* * * * * * * * *
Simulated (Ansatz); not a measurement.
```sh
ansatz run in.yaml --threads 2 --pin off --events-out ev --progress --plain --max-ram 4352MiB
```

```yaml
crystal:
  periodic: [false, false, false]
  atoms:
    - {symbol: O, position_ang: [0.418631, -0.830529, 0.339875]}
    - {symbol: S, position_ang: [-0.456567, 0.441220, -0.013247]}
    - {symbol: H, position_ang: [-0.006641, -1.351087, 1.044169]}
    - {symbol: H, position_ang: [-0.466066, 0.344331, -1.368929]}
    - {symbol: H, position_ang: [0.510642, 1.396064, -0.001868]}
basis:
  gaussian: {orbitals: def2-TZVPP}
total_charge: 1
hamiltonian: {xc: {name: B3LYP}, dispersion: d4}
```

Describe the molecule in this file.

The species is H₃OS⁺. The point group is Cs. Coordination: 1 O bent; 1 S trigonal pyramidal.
* * * * * * * * *

▶ _Work order_:
In this exercise, copy only the lines from the opening line of the material through the line where "Describe the molecule in this file." appears.

▶ _Problem solution_:
Simulated (Ansatz); not a measurement.
```sh
ansatz run in.yaml --threads 2 --pin off --events-out ev --progress --plain --max-ram 4352MiB
```

```yaml
crystal:
  periodic: [false, false, false]
  atoms:
    - {symbol: O, position_ang: [0.418631, -0.830529, 0.339875]}
    - {symbol: S, position_ang: [-0.456567, 0.441220, -0.013247]}
    - {symbol: H, position_ang: [-0.006641, -1.351087, 1.044169]}
    - {symbol: H, position_ang: [-0.466066, 0.344331, -1.368929]}
    - {symbol: H, position_ang: [0.510642, 1.396064, -0.001868]}
basis:
  gaussian: {orbitals: def2-TZVPP}
total_charge: 1
hamiltonian: {xc: {name: B3LYP}, dispersion: d4}
```

Describe the molecule in this file.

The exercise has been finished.